• **DATASET EXTRACT**
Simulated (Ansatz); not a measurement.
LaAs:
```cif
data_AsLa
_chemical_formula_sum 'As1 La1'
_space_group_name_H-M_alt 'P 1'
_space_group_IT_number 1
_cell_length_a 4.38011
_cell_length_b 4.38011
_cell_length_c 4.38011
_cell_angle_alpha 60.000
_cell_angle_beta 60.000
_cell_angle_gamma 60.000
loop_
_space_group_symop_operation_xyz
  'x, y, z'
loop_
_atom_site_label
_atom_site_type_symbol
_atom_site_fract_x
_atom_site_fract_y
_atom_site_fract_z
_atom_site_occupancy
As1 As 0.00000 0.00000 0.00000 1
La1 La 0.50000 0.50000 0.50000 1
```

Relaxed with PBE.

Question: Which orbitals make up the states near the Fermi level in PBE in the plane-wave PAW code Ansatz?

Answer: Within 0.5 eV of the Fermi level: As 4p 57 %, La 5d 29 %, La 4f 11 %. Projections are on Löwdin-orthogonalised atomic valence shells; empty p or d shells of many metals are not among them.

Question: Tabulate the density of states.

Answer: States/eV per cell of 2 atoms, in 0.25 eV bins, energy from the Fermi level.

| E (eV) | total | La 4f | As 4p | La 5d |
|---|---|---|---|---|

• **WORK ITEM**
Could you restate every entry above word for word?

• **YOUR RESPONSE**
Simulated (Ansatz); not a measurement.
LaAs:
```cif
data_AsLa
_chemical_formula_sum 'As1 La1'
_space_group_name_H-M_alt 'P 1'
_space_group_IT_number 1
_cell_length_a 4.38011
_cell_length_b 4.38011
_cell_length_c 4.38011
_cell_angle_alpha 60.000
_cell_angle_beta 60.000
_cell_angle_gamma 60.000
loop_
_space_group_symop_operation_xyz
  'x, y, z'
loop_
_atom_site_label
_atom_site_type_symbol
_atom_site_fract_x
_atom_site_fract_y
_atom_site_fract_z
_atom_site_occupancy
As1 As 0.00000 0.00000 0.00000 1
La1 La 0.50000 0.50000 0.50000 1
```

Relaxed with PBE.

Question: Which orbitals make up the states near the Fermi level in PBE in the plane-wave PAW code Ansatz?

Answer: Within 0.5 eV of the Fermi level: As 4p 57 %, La 5d 29 %, La 4f 11 %. Projections are on Löwdin-orthogonalised atomic valence shells; empty p or d shells of many metals are not among them.

Question: Tabulate the density of states.

Answer: States/eV per cell of 2 atoms, in 0.25 eV bins, energy from the Fermi level.

| E (eV) | total | La 4f | As 4p | La 5d |
|---|---|---|---|---|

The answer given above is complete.